#### EXERCISE:
Please write out, exactly, every line of the listing from its first line through the one that includes "Spin-orbit coupling matters".

#### DATASET CONTENT:
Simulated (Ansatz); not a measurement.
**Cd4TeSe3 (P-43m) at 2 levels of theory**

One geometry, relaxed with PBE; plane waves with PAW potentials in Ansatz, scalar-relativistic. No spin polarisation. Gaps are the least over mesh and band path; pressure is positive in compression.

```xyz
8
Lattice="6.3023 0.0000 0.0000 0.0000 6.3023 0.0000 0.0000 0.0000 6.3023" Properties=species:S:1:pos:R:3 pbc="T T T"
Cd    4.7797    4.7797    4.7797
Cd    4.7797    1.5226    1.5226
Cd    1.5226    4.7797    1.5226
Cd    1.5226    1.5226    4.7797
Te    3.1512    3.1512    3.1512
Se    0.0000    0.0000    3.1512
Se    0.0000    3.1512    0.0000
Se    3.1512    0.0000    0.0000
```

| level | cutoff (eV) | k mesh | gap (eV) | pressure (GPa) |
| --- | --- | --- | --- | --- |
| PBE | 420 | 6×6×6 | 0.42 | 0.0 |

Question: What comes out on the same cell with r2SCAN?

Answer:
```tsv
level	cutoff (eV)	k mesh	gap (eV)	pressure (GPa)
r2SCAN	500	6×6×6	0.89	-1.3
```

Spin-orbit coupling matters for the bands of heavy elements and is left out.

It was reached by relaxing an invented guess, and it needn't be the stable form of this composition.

#### WRITTEN ANSWER:
Simulated (Ansatz); not a measurement.
**Cd4TeSe3 (P-43m) at 2 levels of theory**

One geometry, relaxed with PBE; plane waves with PAW potentials in Ansatz, scalar-relativistic. No spin polarisation. Gaps are the least over mesh and band path; pressure is positive in compression.

```xyz
8
Lattice="6.3023 0.0000 0.0000 0.0000 6.3023 0.0000 0.0000 0.0000 6.3023" Properties=species:S:1:pos:R:3 pbc="T T T"
Cd    4.7797    4.7797    4.7797
Cd    4.7797    1.5226    1.5226
Cd    1.5226    4.7797    1.5226
Cd    1.5226    1.5226    4.7797
Te    3.1512    3.1512    3.1512
Se    0.0000    0.0000    3.1512
Se    0.0000    3.1512    0.0000
Se    3.1512    0.0000    0.0000
```

| level | cutoff (eV) | k mesh | gap (eV) | pressure (GPa) |
| --- | --- | --- | --- | --- |
| PBE | 420 | 6×6×6 | 0.42 | 0.0 |

Question: What comes out on the same cell with r2SCAN?

Answer:
```tsv
level	cutoff (eV)	k mesh	gap (eV)	pressure (GPa)
r2SCAN	500	6×6×6	0.89	-1.3
```

Spin-orbit coupling matters for the bands of heavy elements and is left out.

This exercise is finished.